————————

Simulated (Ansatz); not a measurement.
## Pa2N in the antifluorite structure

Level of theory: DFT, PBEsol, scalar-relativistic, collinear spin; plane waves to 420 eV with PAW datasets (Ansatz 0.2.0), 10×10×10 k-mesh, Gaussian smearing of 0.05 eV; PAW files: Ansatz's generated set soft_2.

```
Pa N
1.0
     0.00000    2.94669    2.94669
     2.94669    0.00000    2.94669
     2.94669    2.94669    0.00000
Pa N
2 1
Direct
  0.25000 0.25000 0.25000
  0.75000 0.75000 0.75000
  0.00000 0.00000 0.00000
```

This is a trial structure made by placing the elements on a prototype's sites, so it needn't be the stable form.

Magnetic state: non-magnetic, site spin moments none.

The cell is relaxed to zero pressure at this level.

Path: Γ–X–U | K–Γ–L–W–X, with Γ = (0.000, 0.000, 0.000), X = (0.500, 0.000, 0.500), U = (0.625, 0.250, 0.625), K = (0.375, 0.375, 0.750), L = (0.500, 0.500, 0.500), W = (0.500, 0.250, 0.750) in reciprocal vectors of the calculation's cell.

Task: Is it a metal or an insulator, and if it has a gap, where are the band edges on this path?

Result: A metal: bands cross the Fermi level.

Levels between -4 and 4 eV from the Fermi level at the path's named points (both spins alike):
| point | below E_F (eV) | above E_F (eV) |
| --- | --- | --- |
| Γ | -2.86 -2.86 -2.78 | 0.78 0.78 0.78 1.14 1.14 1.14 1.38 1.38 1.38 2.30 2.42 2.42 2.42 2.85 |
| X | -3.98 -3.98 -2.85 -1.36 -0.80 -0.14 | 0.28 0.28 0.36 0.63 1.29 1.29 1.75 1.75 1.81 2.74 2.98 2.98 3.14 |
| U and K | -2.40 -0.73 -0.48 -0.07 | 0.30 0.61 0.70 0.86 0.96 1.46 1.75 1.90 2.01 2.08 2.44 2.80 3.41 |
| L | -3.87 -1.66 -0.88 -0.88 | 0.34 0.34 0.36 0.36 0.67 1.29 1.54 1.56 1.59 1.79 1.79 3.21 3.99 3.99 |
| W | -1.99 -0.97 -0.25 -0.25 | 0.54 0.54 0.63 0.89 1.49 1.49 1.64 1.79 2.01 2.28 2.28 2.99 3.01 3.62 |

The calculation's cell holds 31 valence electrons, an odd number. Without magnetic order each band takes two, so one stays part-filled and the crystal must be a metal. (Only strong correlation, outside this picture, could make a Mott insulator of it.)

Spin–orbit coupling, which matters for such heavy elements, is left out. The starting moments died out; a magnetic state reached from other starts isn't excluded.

————————

● **Work task**
Within the listing above, extract exactly the lines from the line with "2.80 3.41 |" to the line with "The calculation's cell holds", the two named lines included, and no others.

● **Exercise answer**
| U and K | -2.40 -0.73 -0.48 -0.07 | 0.30 0.61 0.70 0.86 0.96 1.46 1.75 1.90 2.01 2.08 2.44 2.80 3.41 |
| L | -3.87 -1.66 -0.88 -0.88 | 0.34 0.34 0.36 0.36 0.67 1.29 1.54 1.56 1.59 1.79 1.79 3.21 3.99 3.99 |
| W | -1.99 -0.97 -0.25 -0.25 | 0.54 0.54 0.63 0.89 1.49 1.49 1.64 1.79 2.01 2.28 2.28 2.99 3.01 3.62 |

The calculation's cell holds 31 valence electrons, an odd number. Without magnetic order each band takes two, so one stays part-filled and the crystal must be a metal. (Only strong correlation, outside this picture, could make a Mott insulator of it.)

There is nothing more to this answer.